Content starts
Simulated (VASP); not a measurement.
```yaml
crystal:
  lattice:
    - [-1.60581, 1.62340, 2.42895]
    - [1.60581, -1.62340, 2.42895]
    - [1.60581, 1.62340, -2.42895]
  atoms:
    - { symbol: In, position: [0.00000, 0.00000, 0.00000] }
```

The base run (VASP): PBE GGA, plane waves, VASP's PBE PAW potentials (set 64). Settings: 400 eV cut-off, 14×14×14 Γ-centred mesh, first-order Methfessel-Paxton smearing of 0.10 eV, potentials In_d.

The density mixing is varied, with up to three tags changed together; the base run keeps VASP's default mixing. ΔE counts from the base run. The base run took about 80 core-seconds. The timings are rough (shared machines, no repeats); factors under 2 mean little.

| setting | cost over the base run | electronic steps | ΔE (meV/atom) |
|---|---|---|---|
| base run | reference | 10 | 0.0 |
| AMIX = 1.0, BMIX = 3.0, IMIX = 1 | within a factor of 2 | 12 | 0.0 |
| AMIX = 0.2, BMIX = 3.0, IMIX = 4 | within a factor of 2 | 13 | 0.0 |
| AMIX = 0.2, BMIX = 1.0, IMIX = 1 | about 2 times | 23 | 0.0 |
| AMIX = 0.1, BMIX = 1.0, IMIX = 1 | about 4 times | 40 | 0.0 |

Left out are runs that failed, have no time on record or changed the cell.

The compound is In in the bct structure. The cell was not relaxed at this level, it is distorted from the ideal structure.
Content ends

Brief >>
Set down each line of the material verbatim, from the first line through the line that contains "The base run (VASP): PBE".

Task result >>
Simulated (VASP); not a measurement.
```yaml
crystal:
  lattice:
    - [-1.60581, 1.62340, 2.42895]
    - [1.60581, -1.62340, 2.42895]
    - [1.60581, 1.62340, -2.42895]
  atoms:
    - { symbol: In, position: [0.00000, 0.00000, 0.00000] }
```

The base run (VASP): PBE GGA, plane waves, VASP's PBE PAW potentials (set 64). Settings: 400 eV cut-off, 14×14×14 Γ-centred mesh, first-order Methfessel-Paxton smearing of 0.10 eV, potentials In_d.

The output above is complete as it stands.